Up to and including the line with "## 1. The cell of the first run", please set down the entries below exactly, starting from the first line.

### Data supplied
···

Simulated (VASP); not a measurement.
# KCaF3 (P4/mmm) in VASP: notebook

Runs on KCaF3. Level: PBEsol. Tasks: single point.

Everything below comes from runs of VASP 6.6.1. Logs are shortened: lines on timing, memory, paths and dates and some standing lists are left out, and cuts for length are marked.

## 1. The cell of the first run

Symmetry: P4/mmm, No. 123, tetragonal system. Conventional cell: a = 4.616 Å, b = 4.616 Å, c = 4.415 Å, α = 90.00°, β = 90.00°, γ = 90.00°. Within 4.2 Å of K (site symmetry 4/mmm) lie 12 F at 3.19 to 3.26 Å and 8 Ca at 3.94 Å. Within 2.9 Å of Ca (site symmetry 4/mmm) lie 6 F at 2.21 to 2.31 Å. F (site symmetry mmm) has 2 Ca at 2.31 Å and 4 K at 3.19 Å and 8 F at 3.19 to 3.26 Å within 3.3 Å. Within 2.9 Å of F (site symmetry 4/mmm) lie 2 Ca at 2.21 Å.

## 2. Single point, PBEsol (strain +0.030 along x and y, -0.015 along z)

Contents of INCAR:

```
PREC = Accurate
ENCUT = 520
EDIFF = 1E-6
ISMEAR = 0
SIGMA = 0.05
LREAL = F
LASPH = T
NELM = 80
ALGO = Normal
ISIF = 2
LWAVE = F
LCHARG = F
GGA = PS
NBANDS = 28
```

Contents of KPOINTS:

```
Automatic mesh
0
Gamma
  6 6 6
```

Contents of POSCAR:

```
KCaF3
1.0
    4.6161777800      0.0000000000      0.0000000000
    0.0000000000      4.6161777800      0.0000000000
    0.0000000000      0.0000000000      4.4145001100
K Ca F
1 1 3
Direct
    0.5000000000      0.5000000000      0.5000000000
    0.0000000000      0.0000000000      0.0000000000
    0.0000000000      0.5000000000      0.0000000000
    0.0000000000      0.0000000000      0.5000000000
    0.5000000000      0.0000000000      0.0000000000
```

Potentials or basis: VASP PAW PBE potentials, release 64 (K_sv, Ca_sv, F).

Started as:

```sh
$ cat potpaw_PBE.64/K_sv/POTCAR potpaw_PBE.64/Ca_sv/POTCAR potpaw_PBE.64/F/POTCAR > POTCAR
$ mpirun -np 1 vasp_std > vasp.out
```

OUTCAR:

···

### Problem solution
Simulated (VASP); not a measurement.
# KCaF3 (P4/mmm) in VASP: notebook

Runs on KCaF3. Level: PBEsol. Tasks: single point.

Everything below comes from runs of VASP 6.6.1. Logs are shortened: lines on timing, memory, paths and dates and some standing lists are left out, and cuts for length are marked.

## 1. The cell of the first run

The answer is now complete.